● **Action item**:
Begin at the top of the records and copy each line exactly. The line containing "## ZnS with" is the last one to include.

● **Data under study**:
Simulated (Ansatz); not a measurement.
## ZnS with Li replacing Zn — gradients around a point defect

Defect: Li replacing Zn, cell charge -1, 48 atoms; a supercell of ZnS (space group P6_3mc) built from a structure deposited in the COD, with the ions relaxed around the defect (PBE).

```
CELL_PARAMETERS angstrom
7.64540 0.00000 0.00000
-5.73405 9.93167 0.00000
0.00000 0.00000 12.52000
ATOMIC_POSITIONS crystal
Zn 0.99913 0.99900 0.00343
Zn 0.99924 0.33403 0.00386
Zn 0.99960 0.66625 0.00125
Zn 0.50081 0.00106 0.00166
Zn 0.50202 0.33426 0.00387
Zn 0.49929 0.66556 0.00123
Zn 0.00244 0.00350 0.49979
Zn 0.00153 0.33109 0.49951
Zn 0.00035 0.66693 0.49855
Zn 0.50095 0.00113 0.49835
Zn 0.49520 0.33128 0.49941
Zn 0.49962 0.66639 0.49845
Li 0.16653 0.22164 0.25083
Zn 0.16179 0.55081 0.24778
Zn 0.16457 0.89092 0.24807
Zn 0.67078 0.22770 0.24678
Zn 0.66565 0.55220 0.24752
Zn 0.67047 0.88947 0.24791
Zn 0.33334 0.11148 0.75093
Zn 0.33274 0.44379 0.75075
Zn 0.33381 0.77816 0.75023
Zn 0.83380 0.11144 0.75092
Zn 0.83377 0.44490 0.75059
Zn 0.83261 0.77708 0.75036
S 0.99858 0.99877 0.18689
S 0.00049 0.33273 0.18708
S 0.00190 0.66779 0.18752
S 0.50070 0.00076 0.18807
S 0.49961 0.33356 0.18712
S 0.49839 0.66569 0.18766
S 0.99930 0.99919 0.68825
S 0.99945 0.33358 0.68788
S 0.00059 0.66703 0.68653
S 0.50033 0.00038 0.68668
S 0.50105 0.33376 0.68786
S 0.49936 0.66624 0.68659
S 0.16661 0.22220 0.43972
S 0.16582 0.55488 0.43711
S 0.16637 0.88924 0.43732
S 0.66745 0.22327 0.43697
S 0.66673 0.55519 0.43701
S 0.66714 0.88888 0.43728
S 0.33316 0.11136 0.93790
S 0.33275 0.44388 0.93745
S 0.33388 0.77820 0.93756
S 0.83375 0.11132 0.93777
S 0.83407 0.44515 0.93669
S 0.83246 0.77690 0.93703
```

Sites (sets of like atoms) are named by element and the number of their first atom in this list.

● **Task output**:
Simulated (Ansatz); not a measurement.
## ZnS with Li replacing Zn — gradients around a point defect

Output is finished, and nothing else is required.